***** GIVEN INFORMATION

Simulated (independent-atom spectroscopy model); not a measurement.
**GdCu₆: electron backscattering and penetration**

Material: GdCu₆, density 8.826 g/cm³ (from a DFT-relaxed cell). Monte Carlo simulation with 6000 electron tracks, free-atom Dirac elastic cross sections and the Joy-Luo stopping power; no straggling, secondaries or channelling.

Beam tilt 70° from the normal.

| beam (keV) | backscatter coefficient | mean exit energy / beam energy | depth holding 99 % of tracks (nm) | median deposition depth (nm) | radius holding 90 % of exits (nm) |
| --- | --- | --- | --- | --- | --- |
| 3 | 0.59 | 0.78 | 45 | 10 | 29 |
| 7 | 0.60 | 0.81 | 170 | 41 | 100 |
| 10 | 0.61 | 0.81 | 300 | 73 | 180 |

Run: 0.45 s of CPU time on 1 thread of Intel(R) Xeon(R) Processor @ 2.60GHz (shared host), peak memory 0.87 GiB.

**********

| WORK ITEM |
Please copy, exactly as written, every line in the listing above from the line with "170 | 41 | 100 |" up to and including the line with "300 | 73 | 180 |".

| EXERCISE RESULT |
| 7 | 0.60 | 0.81 | 170 | 41 | 100 |
| 10 | 0.61 | 0.81 | 300 | 73 | 180 |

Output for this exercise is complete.